### [STUDY MATERIAL]
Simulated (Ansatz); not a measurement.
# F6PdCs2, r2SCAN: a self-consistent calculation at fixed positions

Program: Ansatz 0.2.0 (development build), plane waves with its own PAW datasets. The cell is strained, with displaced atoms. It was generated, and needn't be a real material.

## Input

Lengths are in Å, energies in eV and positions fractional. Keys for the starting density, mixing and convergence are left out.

### [REQUIRED ACTION]
Extract the complete listing above, reproducing each line exactly.

### [EXERCISE RESPONSE]
Simulated (Ansatz); not a measurement.
# F6PdCs2, r2SCAN: a self-consistent calculation at fixed positions

Program: Ansatz 0.2.0 (development build), plane waves with its own PAW datasets. The cell is strained, with displaced atoms. It was generated, and needn't be a real material.

## Input

Lengths are in Å, energies in eV and positions fractional. Keys for the starting density, mixing and convergence are left out.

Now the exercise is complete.